» **Task item**
Starting with the first line and ending with the one that holds "Symmetry: Fm-3m, No.", retype the entries exactly.

» **Records supplied**
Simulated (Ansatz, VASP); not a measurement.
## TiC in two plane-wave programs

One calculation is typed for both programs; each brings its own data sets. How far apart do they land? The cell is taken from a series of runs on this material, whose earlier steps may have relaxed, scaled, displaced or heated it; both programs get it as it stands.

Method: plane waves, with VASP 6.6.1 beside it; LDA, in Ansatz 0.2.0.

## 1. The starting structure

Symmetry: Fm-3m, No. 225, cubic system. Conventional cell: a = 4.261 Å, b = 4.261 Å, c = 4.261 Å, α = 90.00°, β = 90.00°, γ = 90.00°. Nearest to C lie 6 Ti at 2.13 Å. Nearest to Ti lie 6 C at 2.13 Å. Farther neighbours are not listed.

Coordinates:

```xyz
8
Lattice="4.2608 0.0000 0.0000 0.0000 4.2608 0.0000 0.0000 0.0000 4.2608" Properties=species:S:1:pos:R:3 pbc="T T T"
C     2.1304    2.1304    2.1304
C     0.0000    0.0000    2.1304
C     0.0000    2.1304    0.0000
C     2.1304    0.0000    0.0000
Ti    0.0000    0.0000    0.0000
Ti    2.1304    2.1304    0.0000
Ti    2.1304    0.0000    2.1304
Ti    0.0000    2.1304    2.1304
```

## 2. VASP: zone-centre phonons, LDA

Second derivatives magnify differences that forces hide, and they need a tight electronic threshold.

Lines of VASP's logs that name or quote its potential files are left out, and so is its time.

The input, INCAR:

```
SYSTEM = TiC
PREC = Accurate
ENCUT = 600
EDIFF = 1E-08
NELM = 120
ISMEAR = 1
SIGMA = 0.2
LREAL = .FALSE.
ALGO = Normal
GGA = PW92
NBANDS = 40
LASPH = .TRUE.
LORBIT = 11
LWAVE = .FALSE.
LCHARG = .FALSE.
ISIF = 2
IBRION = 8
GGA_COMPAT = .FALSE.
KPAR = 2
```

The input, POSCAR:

» **Worked solution**
Simulated (Ansatz, VASP); not a measurement.
## TiC in two plane-wave programs

One calculation is typed for both programs; each brings its own data sets. How far apart do they land? The cell is taken from a series of runs on this material, whose earlier steps may have relaxed, scaled, displaced or heated it; both programs get it as it stands.

Method: plane waves, with VASP 6.6.1 beside it; LDA, in Ansatz 0.2.0.

## 1. The starting structure

Symmetry: Fm-3m, No. 225, cubic system. Conventional cell: a = 4.261 Å, b = 4.261 Å, c = 4.261 Å, α = 90.00°, β = 90.00°, γ = 90.00°. Nearest to C lie 6 Ti at 2.13 Å. Nearest to Ti lie 6 C at 2.13 Å. Farther neighbours are not listed.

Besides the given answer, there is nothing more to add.